• Requirement: A verbatim reproduction of all the entries is needed.

══════════════════════════════
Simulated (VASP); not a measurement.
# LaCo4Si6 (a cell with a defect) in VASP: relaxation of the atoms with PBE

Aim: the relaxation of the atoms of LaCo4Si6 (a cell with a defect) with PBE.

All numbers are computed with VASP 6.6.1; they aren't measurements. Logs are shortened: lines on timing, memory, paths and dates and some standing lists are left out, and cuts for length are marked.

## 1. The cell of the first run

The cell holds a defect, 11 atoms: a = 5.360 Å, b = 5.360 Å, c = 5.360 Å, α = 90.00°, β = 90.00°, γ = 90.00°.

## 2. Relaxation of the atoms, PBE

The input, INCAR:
══════════════════════════════

• Exercise solution:
Simulated (VASP); not a measurement.
# LaCo4Si6 (a cell with a defect) in VASP: relaxation of the atoms with PBE

Aim: the relaxation of the atoms of LaCo4Si6 (a cell with a defect) with PBE.

All numbers are computed with VASP 6.6.1; they aren't measurements. Logs are shortened: lines on timing, memory, paths and dates and some standing lists are left out, and cuts for length are marked.

## 1. The cell of the first run

The cell holds a defect, 11 atoms: a = 5.360 Å, b = 5.360 Å, c = 5.360 Å, α = 90.00°, β = 90.00°, γ = 90.00°.

## 2. Relaxation of the atoms, PBE

The input, INCAR:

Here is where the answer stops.